(ASSIGNED TASK):
Your output should be the lines of the entries below, exactly, from the first one through the line that holds "Output of the".

(DATA EXCERPTS):
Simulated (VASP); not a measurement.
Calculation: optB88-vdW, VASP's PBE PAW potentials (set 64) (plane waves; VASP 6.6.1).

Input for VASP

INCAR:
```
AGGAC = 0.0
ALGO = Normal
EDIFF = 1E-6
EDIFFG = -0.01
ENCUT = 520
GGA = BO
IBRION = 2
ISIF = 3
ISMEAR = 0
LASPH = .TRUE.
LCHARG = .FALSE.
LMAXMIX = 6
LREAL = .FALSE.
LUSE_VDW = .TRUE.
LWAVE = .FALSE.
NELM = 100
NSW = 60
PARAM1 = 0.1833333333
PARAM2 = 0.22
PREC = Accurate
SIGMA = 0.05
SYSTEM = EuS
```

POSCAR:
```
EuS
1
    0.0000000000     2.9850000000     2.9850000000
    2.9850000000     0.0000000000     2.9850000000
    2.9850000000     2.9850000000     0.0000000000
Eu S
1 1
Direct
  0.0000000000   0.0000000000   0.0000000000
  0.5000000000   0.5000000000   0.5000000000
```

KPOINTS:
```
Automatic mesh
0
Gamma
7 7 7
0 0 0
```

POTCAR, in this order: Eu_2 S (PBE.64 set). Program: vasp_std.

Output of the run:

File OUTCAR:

(RESPONSE):
Simulated (VASP); not a measurement.
Calculation: optB88-vdW, VASP's PBE PAW potentials (set 64) (plane waves; VASP 6.6.1).

Input for VASP

INCAR:
```
AGGAC = 0.0
ALGO = Normal
EDIFF = 1E-6
EDIFFG = -0.01
ENCUT = 520
GGA = BO
IBRION = 2
ISIF = 3
ISMEAR = 0
LASPH = .TRUE.
LCHARG = .FALSE.
LMAXMIX = 6
LREAL = .FALSE.
LUSE_VDW = .TRUE.
LWAVE = .FALSE.
NELM = 100
NSW = 60
PARAM1 = 0.1833333333
PARAM2 = 0.22
PREC = Accurate
SIGMA = 0.05
SYSTEM = EuS
```

POSCAR:
```
EuS
1
    0.0000000000     2.9850000000     2.9850000000
    2.9850000000     0.0000000000     2.9850000000
    2.9850000000     2.9850000000     0.0000000000
Eu S
1 1
Direct
  0.0000000000   0.0000000000   0.0000000000
  0.5000000000   0.5000000000   0.5000000000
```

KPOINTS:
```
Automatic mesh
0
Gamma
7 7 7
0 0 0
```

POTCAR, in this order: Eu_2 S (PBE.64 set). Program: vasp_std.

Output of the run:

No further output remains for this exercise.